Start of Data for analysis

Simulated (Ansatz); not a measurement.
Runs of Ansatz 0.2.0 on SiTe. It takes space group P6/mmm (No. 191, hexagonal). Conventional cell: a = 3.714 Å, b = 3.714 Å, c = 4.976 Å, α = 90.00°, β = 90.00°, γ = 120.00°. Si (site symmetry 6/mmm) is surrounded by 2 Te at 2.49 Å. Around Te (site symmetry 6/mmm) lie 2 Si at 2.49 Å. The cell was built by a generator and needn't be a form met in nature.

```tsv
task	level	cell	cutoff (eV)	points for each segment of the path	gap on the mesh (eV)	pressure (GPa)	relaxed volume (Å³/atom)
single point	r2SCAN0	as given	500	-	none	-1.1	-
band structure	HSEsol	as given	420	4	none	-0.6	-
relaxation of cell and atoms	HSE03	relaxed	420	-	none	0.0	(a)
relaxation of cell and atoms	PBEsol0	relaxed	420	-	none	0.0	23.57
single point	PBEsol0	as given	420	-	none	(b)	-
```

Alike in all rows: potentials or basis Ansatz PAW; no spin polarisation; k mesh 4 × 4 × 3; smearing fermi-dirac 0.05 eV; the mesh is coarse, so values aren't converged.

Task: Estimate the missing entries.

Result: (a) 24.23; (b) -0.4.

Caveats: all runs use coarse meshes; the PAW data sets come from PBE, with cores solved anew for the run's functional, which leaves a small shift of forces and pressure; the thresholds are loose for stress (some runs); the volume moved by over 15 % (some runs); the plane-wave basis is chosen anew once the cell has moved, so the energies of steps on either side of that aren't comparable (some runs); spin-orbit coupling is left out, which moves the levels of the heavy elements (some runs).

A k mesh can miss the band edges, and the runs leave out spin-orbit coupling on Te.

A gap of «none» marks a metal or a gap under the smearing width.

End of Data for analysis

### Activity
From the material above, copy exactly the lines between the line holding "Result: (a) 24.23; (b) -0.4." and the line holding "A k mesh can", inclusive, and only those.

### Task response
Result: (a) 24.23; (b) -0.4.

Caveats: all runs use coarse meshes; the PAW data sets come from PBE, with cores solved anew for the run's functional, which leaves a small shift of forces and pressure; the thresholds are loose for stress (some runs); the volume moved by over 15 % (some runs); the plane-wave basis is chosen anew once the cell has moved, so the energies of steps on either side of that aren't comparable (some runs); spin-orbit coupling is left out, which moves the levels of the heavy elements (some runs).

A k mesh can miss the band edges, and the runs leave out spin-orbit coupling on Te.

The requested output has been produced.